Please restate every record below word for word.

________________

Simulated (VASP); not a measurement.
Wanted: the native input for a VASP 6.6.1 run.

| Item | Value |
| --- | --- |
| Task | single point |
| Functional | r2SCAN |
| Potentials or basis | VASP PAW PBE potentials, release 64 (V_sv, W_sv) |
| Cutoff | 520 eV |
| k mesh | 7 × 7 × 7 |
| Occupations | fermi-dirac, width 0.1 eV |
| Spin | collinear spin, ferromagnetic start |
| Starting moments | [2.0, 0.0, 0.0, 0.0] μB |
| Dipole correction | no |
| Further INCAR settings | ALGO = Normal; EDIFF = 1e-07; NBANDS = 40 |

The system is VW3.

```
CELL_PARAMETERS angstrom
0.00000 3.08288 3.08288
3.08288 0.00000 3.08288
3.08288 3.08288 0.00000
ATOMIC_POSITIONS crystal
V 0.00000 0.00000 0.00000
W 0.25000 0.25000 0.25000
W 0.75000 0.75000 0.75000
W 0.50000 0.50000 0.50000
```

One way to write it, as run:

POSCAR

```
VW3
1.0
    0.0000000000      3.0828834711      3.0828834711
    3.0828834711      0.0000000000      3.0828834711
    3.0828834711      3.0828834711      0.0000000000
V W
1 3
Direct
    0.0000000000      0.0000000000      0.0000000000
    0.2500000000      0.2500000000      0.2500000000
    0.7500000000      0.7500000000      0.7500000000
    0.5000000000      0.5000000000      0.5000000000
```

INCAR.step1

________________

▶ Exercise output
Simulated (VASP); not a measurement.
Wanted: the native input for a VASP 6.6.1 run.

| Item | Value |
| --- | --- |
| Task | single point |
| Functional | r2SCAN |
| Potentials or basis | VASP PAW PBE potentials, release 64 (V_sv, W_sv) |
| Cutoff | 520 eV |
| k mesh | 7 × 7 × 7 |
| Occupations | fermi-dirac, width 0.1 eV |
| Spin | collinear spin, ferromagnetic start |
| Starting moments | [2.0, 0.0, 0.0, 0.0] μB |
| Dipole correction | no |
| Further INCAR settings | ALGO = Normal; EDIFF = 1e-07; NBANDS = 40 |

The system is VW3.

```
CELL_PARAMETERS angstrom
0.00000 3.08288 3.08288
3.08288 0.00000 3.08288
3.08288 3.08288 0.00000
ATOMIC_POSITIONS crystal
V 0.00000 0.00000 0.00000
W 0.25000 0.25000 0.25000
W 0.75000 0.75000 0.75000
W 0.50000 0.50000 0.50000
```

One way to write it, as run:

POSCAR

```
VW3
1.0
    0.0000000000      3.0828834711      3.0828834711
    3.0828834711      0.0000000000      3.0828834711
    3.0828834711      3.0828834711      0.0000000000
V W
1 3
Direct
    0.0000000000      0.0000000000      0.0000000000
    0.2500000000      0.2500000000      0.2500000000
    0.7500000000      0.7500000000      0.7500000000
    0.5000000000      0.5000000000      0.5000000000
```

INCAR.step1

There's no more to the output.